> Required action
Write out the listing below exactly, beginning at its first line and ending with the line that contains "A perfectly stirred".

> Extracted material
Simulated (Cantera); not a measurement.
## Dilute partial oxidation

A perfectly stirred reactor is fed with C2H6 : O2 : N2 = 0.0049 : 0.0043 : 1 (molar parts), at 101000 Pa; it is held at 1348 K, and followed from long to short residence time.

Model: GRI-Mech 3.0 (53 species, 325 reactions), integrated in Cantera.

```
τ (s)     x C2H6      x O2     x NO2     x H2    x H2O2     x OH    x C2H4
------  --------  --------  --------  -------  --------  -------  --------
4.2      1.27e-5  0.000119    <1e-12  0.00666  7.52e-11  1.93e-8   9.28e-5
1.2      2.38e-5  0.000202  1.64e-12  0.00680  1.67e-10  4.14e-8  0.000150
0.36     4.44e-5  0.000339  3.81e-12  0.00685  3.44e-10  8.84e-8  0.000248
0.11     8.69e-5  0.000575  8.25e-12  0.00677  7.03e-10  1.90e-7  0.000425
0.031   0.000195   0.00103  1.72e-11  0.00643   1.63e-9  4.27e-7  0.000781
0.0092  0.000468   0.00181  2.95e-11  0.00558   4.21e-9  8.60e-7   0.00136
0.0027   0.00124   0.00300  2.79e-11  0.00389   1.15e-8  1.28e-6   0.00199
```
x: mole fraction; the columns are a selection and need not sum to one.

> Reply
Simulated (Cantera); not a measurement.
## Dilute partial oxidation

A perfectly stirred reactor is fed with C2H6 : O2 : N2 = 0.0049 : 0.0043 : 1 (molar parts), at 101000 Pa; it is held at 1348 K, and followed from long to short residence time.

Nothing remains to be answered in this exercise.